**Work request**
Which lines run from the line with "With one main" through the line with "[Logs are printed" in the entries below? Print them exactly, both ends included, and nothing more.

======== Stored data

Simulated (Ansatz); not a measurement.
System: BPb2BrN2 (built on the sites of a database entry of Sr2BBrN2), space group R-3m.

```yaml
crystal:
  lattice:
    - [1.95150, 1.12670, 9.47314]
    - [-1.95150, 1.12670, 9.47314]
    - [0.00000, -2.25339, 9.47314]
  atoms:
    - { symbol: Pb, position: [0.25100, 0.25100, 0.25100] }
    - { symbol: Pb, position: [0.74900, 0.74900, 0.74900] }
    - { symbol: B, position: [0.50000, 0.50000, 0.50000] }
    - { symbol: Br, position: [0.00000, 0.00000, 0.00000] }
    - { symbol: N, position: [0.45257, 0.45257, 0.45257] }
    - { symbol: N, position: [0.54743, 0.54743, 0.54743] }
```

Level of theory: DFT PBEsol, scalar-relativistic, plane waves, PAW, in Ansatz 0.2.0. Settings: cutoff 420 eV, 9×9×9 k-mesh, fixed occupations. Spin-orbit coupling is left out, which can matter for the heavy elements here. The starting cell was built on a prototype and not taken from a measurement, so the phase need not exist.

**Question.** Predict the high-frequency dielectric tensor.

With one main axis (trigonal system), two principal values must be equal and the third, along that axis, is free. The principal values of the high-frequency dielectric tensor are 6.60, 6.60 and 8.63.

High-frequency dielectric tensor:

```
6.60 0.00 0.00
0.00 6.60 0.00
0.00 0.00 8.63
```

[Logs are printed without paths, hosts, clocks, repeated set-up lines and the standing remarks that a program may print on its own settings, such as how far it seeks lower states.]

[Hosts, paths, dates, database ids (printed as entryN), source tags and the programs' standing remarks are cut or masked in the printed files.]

================

**Answer area**
With one main axis (trigonal system), two principal values must be equal and the third, along that axis, is free. The principal values of the high-frequency dielectric tensor are 6.60, 6.60 and 8.63.

High-frequency dielectric tensor:

```
6.60 0.00 0.00
0.00 6.60 0.00
0.00 0.00 8.63
```

[Logs are printed without paths, hosts, clocks, repeated set-up lines and the standing remarks that a program may print on its own settings, such as how far it seeks lower states.]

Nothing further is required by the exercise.